(Entries provided Opens)
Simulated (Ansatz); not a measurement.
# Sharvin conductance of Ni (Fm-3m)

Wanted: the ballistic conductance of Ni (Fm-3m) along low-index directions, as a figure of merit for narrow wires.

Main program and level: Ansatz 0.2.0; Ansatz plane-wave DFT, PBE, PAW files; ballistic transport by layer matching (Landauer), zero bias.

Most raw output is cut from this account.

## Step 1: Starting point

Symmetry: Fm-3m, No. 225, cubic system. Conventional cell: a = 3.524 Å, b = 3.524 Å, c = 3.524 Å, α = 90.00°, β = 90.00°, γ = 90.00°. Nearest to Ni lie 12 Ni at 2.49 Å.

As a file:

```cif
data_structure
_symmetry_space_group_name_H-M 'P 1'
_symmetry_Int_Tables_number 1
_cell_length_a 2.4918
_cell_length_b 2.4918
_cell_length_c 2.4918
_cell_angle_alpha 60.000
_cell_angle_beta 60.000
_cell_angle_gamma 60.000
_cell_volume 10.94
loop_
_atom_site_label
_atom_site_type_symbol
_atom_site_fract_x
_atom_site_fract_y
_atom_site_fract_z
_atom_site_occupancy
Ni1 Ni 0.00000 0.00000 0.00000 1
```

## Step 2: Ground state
(Entries provided Closes)

In this exercise, repeat the entries above verbatim.

Your solution:
Simulated (Ansatz); not a measurement.
# Sharvin conductance of Ni (Fm-3m)

Wanted: the ballistic conductance of Ni (Fm-3m) along low-index directions, as a figure of merit for narrow wires.

Main program and level: Ansatz 0.2.0; Ansatz plane-wave DFT, PBE, PAW files; ballistic transport by layer matching (Landauer), zero bias.

Most raw output is cut from this account.

## Step 1: Starting point

Symmetry: Fm-3m, No. 225, cubic system. Conventional cell: a = 3.524 Å, b = 3.524 Å, c = 3.524 Å, α = 90.00°, β = 90.00°, γ = 90.00°. Nearest to Ni lie 12 Ni at 2.49 Å.

As a file:

```cif
data_structure
_symmetry_space_group_name_H-M 'P 1'
_symmetry_Int_Tables_number 1
_cell_length_a 2.4918
_cell_length_b 2.4918
_cell_length_c 2.4918
_cell_angle_alpha 60.000
_cell_angle_beta 60.000
_cell_angle_gamma 60.000
_cell_volume 10.94
loop_
_atom_site_label
_atom_site_type_symbol
_atom_site_fract_x
_atom_site_fract_y
_atom_site_fract_z
_atom_site_occupancy
Ni1 Ni 0.00000 0.00000 0.00000 1
```

## Step 2: Ground state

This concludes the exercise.